Work instruction
The answer should be an exact copy of the data.

Supplied material

• • • • • • •

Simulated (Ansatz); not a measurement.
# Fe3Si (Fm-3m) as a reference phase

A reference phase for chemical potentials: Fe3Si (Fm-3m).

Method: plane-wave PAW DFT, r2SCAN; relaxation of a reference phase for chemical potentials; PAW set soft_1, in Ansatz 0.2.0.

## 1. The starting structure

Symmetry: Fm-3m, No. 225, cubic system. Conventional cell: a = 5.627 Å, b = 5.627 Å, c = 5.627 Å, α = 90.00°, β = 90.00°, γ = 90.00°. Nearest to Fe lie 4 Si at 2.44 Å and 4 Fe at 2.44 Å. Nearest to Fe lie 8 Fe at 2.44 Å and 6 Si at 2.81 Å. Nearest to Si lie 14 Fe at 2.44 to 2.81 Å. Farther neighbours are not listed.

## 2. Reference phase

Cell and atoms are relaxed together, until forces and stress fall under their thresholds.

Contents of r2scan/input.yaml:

• • • • • • •

Response box
Simulated (Ansatz); not a measurement.
# Fe3Si (Fm-3m) as a reference phase

A reference phase for chemical potentials: Fe3Si (Fm-3m).

Method: plane-wave PAW DFT, r2SCAN; relaxation of a reference phase for chemical potentials; PAW set soft_1, in Ansatz 0.2.0.

## 1. The starting structure

Symmetry: Fm-3m, No. 225, cubic system. Conventional cell: a = 5.627 Å, b = 5.627 Å, c = 5.627 Å, α = 90.00°, β = 90.00°, γ = 90.00°. Nearest to Fe lie 4 Si at 2.44 Å and 4 Fe at 2.44 Å. Nearest to Fe lie 8 Fe at 2.44 Å and 6 Si at 2.81 Å. Nearest to Si lie 14 Fe at 2.44 to 2.81 Å. Farther neighbours are not listed.

## 2. Reference phase

Cell and atoms are relaxed together, until forces and stress fall under their thresholds.

Contents of r2scan/input.yaml:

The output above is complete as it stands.